▶ ACTIVITY
Exact repetition of the data is the whole task.

▶ MATERIAL SHOWN
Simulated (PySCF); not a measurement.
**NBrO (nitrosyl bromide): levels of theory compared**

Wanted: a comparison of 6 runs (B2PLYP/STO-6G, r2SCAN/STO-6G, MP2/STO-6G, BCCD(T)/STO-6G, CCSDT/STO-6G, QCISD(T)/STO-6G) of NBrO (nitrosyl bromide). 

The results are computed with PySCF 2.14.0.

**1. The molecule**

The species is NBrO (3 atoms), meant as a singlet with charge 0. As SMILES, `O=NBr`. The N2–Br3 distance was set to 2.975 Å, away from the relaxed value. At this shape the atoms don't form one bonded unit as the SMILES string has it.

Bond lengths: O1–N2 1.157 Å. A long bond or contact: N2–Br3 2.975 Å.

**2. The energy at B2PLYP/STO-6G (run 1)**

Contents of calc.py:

▶ RESPONSE AREA
Simulated (PySCF); not a measurement.
**NBrO (nitrosyl bromide): levels of theory compared**

Wanted: a comparison of 6 runs (B2PLYP/STO-6G, r2SCAN/STO-6G, MP2/STO-6G, BCCD(T)/STO-6G, CCSDT/STO-6G, QCISD(T)/STO-6G) of NBrO (nitrosyl bromide). 

The results are computed with PySCF 2.14.0.

**1. The molecule**

The species is NBrO (3 atoms), meant as a singlet with charge 0. As SMILES, `O=NBr`. The N2–Br3 distance was set to 2.975 Å, away from the relaxed value. At this shape the atoms don't form one bonded unit as the SMILES string has it.

Bond lengths: O1–N2 1.157 Å. A long bond or contact: N2–Br3 2.975 Å.

**2. The energy at B2PLYP/STO-6G (run 1)**

Contents of calc.py:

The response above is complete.